### EXERCISE
Recreate the entire listing that appears below, exactly.

╭──
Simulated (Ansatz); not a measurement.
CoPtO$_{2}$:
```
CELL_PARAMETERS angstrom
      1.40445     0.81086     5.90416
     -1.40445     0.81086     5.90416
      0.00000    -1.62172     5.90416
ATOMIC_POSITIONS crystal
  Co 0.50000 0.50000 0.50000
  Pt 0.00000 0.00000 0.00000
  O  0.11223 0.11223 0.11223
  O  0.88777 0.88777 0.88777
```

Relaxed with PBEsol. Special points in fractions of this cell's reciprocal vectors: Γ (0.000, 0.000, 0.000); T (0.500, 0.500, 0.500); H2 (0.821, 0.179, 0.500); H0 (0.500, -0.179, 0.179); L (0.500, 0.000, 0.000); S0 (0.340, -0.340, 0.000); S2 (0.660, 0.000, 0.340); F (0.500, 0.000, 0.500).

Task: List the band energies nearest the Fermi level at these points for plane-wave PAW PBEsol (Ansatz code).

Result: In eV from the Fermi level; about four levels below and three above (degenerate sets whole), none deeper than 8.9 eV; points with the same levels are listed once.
╰──

### TASK OUTPUT
Simulated (Ansatz); not a measurement.
CoPtO$_{2}$:
```
CELL_PARAMETERS angstrom
      1.40445     0.81086     5.90416
     -1.40445     0.81086     5.90416
      0.00000    -1.62172     5.90416
ATOMIC_POSITIONS crystal
  Co 0.50000 0.50000 0.50000
  Pt 0.00000 0.00000 0.00000
  O  0.11223 0.11223 0.11223
  O  0.88777 0.88777 0.88777
```

Relaxed with PBEsol. Special points in fractions of this cell's reciprocal vectors: Γ (0.000, 0.000, 0.000); T (0.500, 0.500, 0.500); H2 (0.821, 0.179, 0.500); H0 (0.500, -0.179, 0.179); L (0.500, 0.000, 0.000); S0 (0.340, -0.340, 0.000); S2 (0.660, 0.000, 0.340); F (0.500, 0.000, 0.500).

Task: List the band energies nearest the Fermi level at these points for plane-wave PAW PBEsol (Ansatz code).

Result: In eV from the Fermi level; about four levels below and three above (degenerate sets whole), none deeper than 8.9 eV; points with the same levels are listed once.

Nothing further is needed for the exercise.